→ **BRIEF**
Below are records; reproduce exactly the lines from the first through the one containing "Atoms are coloured".

→ **LISTED RECORDS**
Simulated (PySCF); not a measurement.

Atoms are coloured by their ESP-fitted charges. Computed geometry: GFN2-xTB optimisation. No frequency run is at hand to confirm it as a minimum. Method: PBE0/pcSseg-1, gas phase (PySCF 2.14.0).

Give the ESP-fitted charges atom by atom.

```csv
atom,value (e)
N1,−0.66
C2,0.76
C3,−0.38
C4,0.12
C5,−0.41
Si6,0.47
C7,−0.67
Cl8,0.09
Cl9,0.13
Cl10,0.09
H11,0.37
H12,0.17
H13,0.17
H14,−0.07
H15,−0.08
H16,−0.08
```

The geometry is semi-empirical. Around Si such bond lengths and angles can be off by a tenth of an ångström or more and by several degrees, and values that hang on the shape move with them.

→ **ANSWER SPACE**
Simulated (PySCF); not a measurement.

Atoms are coloured by their ESP-fitted charges. Computed geometry: GFN2-xTB optimisation. No frequency run is at hand to confirm it as a minimum. Method: PBE0/pcSseg-1, gas phase (PySCF 2.14.0).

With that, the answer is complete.